---------- Information shown
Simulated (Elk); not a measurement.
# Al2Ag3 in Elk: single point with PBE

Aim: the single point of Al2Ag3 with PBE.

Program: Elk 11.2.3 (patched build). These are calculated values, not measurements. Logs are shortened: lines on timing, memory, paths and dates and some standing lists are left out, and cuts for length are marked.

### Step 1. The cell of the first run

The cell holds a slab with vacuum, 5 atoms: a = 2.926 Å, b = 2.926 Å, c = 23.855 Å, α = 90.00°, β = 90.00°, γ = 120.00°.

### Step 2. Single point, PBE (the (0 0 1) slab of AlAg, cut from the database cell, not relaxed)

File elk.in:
--------------------

### Requirement
Type the data again exactly. Leave nothing out.

### Answer space
Simulated (Elk); not a measurement.
# Al2Ag3 in Elk: single point with PBE

Aim: the single point of Al2Ag3 with PBE.

Program: Elk 11.2.3 (patched build). These are calculated values, not measurements. Logs are shortened: lines on timing, memory, paths and dates and some standing lists are left out, and cuts for length are marked.

### Step 1. The cell of the first run

The cell holds a slab with vacuum, 5 atoms: a = 2.926 Å, b = 2.926 Å, c = 23.855 Å, α = 90.00°, β = 90.00°, γ = 120.00°.

### Step 2. Single point, PBE (the (0 0 1) slab of AlAg, cut from the database cell, not relaxed)

File elk.in:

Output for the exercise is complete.